[[ Record extracts, beginning ]]

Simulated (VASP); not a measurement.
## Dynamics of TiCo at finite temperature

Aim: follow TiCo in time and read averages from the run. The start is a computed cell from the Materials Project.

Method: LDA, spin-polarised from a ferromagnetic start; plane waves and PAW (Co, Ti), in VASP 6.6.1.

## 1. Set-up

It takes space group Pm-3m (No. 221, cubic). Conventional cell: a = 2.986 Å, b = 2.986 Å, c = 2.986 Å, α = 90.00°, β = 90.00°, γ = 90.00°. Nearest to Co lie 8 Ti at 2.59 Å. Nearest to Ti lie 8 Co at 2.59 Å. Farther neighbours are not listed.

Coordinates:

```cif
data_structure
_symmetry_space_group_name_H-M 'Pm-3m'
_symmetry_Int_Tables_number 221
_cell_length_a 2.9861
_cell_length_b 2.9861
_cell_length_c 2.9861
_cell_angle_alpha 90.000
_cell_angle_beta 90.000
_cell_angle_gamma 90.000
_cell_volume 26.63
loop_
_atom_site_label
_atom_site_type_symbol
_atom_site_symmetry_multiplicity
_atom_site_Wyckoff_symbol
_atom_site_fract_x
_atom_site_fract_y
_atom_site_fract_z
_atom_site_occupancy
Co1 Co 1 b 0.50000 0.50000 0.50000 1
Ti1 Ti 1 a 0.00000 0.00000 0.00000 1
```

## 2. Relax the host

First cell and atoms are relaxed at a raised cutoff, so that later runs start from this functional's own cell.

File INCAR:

[[ Record extracts, end ]]

**Work instruction:** The full material has to be written out again exactly as shown.

**Written solution:**
Simulated (VASP); not a measurement.
## Dynamics of TiCo at finite temperature

Aim: follow TiCo in time and read averages from the run. The start is a computed cell from the Materials Project.

Method: LDA, spin-polarised from a ferromagnetic start; plane waves and PAW (Co, Ti), in VASP 6.6.1.

## 1. Set-up

It takes space group Pm-3m (No. 221, cubic). Conventional cell: a = 2.986 Å, b = 2.986 Å, c = 2.986 Å, α = 90.00°, β = 90.00°, γ = 90.00°. Nearest to Co lie 8 Ti at 2.59 Å. Nearest to Ti lie 8 Co at 2.59 Å. Farther neighbours are not listed.

Coordinates:

```cif
data_structure
_symmetry_space_group_name_H-M 'Pm-3m'
_symmetry_Int_Tables_number 221
_cell_length_a 2.9861
_cell_length_b 2.9861
_cell_length_c 2.9861
_cell_angle_alpha 90.000
_cell_angle_beta 90.000
_cell_angle_gamma 90.000
_cell_volume 26.63
loop_
_atom_site_label
_atom_site_type_symbol
_atom_site_symmetry_multiplicity
_atom_site_Wyckoff_symbol
_atom_site_fract_x
_atom_site_fract_y
_atom_site_fract_z
_atom_site_occupancy
Co1 Co 1 b 0.50000 0.50000 0.50000 1
Ti1 Ti 1 a 0.00000 0.00000 0.00000 1
```

## 2. Relax the host

First cell and atoms are relaxed at a raised cutoff, so that later runs start from this functional's own cell.

File INCAR:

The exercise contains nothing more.